* [Work request] Which lines run from the start of the data below to the line containing "2g | 19.6 |"? Set them down exactly, with none added.

* [Supplied data]
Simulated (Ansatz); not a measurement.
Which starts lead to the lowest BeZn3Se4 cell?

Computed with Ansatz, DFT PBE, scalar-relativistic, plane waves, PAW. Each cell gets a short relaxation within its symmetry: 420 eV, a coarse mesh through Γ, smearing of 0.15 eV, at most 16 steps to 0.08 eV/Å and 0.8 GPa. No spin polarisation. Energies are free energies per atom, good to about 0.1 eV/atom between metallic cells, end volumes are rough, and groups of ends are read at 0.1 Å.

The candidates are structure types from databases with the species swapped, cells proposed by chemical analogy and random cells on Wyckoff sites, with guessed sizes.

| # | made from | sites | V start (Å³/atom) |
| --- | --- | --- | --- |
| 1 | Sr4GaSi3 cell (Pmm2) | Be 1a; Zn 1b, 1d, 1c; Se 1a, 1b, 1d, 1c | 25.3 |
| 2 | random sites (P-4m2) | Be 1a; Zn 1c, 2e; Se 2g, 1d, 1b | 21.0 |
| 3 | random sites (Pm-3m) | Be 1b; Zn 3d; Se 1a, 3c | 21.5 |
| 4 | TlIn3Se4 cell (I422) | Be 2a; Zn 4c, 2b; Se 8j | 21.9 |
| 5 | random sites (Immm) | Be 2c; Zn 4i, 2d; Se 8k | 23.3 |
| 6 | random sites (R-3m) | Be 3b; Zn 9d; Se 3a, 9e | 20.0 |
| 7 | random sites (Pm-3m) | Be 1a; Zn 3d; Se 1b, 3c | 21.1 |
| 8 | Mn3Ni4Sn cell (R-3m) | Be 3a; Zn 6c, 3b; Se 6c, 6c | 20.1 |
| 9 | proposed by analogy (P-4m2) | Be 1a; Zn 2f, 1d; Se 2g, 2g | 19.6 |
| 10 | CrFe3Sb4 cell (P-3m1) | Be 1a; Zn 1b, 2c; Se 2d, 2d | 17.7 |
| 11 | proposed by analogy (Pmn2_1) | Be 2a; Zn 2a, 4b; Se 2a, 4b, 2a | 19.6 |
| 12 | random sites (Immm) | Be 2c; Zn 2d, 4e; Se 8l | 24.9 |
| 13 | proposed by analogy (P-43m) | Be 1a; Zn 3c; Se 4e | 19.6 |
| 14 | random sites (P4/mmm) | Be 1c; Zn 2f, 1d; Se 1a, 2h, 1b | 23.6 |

* [Answer area]
Simulated (Ansatz); not a measurement.
Which starts lead to the lowest BeZn3Se4 cell?

Computed with Ansatz, DFT PBE, scalar-relativistic, plane waves, PAW. Each cell gets a short relaxation within its symmetry: 420 eV, a coarse mesh through Γ, smearing of 0.15 eV, at most 16 steps to 0.08 eV/Å and 0.8 GPa. No spin polarisation. Energies are free energies per atom, good to about 0.1 eV/atom between metallic cells, end volumes are rough, and groups of ends are read at 0.1 Å.

The candidates are structure types from databases with the species swapped, cells proposed by chemical analogy and random cells on Wyckoff sites, with guessed sizes.

| # | made from | sites | V start (Å³/atom) |
| --- | --- | --- | --- |
| 1 | Sr4GaSi3 cell (Pmm2) | Be 1a; Zn 1b, 1d, 1c; Se 1a, 1b, 1d, 1c | 25.3 |
| 2 | random sites (P-4m2) | Be 1a; Zn 1c, 2e; Se 2g, 1d, 1b | 21.0 |
| 3 | random sites (Pm-3m) | Be 1b; Zn 3d; Se 1a, 3c | 21.5 |
| 4 | TlIn3Se4 cell (I422) | Be 2a; Zn 4c, 2b; Se 8j | 21.9 |
| 5 | random sites (Immm) | Be 2c; Zn 4i, 2d; Se 8k | 23.3 |
| 6 | random sites (R-3m) | Be 3b; Zn 9d; Se 3a, 9e | 20.0 |
| 7 | random sites (Pm-3m) | Be 1a; Zn 3d; Se 1b, 3c | 21.1 |
| 8 | Mn3Ni4Sn cell (R-3m) | Be 3a; Zn 6c, 3b; Se 6c, 6c | 20.1 |
| 9 | proposed by analogy (P-4m2) | Be 1a; Zn 2f, 1d; Se 2g, 2g | 19.6 |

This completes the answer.